### WORK ITEM:
Write the data below out again, with each line matching the original.

### DATASET CONTENT:
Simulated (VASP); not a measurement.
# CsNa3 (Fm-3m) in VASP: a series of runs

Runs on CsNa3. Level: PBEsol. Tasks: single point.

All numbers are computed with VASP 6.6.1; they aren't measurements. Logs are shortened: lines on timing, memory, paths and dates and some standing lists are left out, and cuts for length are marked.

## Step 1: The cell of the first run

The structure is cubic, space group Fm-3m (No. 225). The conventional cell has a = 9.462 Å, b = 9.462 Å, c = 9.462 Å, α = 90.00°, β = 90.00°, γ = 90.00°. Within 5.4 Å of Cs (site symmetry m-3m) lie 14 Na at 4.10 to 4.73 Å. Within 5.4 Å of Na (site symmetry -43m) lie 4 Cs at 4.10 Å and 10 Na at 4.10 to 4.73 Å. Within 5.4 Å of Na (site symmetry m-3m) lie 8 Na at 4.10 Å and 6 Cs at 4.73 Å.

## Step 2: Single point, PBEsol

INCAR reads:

### TASK RESULT:
Simulated (VASP); not a measurement.
# CsNa3 (Fm-3m) in VASP: a series of runs

Runs on CsNa3. Level: PBEsol. Tasks: single point.

All numbers are computed with VASP 6.6.1; they aren't measurements. Logs are shortened: lines on timing, memory, paths and dates and some standing lists are left out, and cuts for length are marked.

## Step 1: The cell of the first run

The structure is cubic, space group Fm-3m (No. 225). The conventional cell has a = 9.462 Å, b = 9.462 Å, c = 9.462 Å, α = 90.00°, β = 90.00°, γ = 90.00°. Within 5.4 Å of Cs (site symmetry m-3m) lie 14 Na at 4.10 to 4.73 Å. Within 5.4 Å of Na (site symmetry -43m) lie 4 Cs at 4.10 Å and 10 Na at 4.10 to 4.73 Å. Within 5.4 Å of Na (site symmetry m-3m) lie 8 Na at 4.10 Å and 6 Cs at 4.73 Å.

## Step 2: Single point, PBEsol

INCAR reads:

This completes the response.